[[ Material supplied, beginning ]]

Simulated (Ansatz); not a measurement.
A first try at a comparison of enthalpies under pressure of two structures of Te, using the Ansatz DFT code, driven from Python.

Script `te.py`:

[[ Material supplied, end ]]

== Assignment ==
Repeat every line of the data precisely.

== Task output ==
Simulated (Ansatz); not a measurement.
A first try at a comparison of enthalpies under pressure of two structures of Te, using the Ansatz DFT code, driven from Python.

Script `te.py`:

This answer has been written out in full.